Material shown -
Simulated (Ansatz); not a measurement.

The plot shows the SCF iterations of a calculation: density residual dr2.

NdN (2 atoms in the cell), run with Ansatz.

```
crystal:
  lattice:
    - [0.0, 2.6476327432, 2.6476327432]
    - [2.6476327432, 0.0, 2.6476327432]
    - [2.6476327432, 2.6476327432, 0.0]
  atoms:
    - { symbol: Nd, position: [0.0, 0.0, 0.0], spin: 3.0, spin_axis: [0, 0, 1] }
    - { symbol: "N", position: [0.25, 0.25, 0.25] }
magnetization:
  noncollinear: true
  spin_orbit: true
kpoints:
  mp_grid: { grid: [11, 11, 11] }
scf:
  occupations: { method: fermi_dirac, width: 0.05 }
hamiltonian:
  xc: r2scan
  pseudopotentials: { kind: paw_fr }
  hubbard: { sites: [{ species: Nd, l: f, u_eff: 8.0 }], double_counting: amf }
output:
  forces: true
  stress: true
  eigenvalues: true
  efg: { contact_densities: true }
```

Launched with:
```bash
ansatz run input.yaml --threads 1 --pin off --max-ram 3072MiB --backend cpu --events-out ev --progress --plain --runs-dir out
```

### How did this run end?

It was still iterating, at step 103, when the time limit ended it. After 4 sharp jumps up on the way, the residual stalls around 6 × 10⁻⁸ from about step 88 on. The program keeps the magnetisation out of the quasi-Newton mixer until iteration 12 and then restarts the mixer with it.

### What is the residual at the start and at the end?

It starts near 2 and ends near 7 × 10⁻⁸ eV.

Work request - What is needed here is an exact copy of all the entries.

Task response -
Simulated (Ansatz); not a measurement.

The plot shows the SCF iterations of a calculation: density residual dr2.

NdN (2 atoms in the cell), run with Ansatz.

```
crystal:
  lattice:
    - [0.0, 2.6476327432, 2.6476327432]
    - [2.6476327432, 0.0, 2.6476327432]
    - [2.6476327432, 2.6476327432, 0.0]
  atoms:
    - { symbol: Nd, position: [0.0, 0.0, 0.0], spin: 3.0, spin_axis: [0, 0, 1] }
    - { symbol: "N", position: [0.25, 0.25, 0.25] }
magnetization:
  noncollinear: true
  spin_orbit: true
kpoints:
  mp_grid: { grid: [11, 11, 11] }
scf:
  occupations: { method: fermi_dirac, width: 0.05 }
hamiltonian:
  xc: r2scan
  pseudopotentials: { kind: paw_fr }
  hubbard: { sites: [{ species: Nd, l: f, u_eff: 8.0 }], double_counting: amf }
output:
  forces: true
  stress: true
  eigenvalues: true
  efg: { contact_densities: true }
```

Launched with:
```bash
ansatz run input.yaml --threads 1 --pin off --max-ram 3072MiB --backend cpu --events-out ev --progress --plain --runs-dir out
```

### How did this run end?

It was still iterating, at step 103, when the time limit ended it. After 4 sharp jumps up on the way, the residual stalls around 6 × 10⁻⁸ from about step 88 on. The program keeps the magnetisation out of the quasi-Newton mixer until iteration 12 and then restarts the mixer with it.

### What is the residual at the start and at the end?

It starts near 2 and ends near 7 × 10⁻⁸ eV.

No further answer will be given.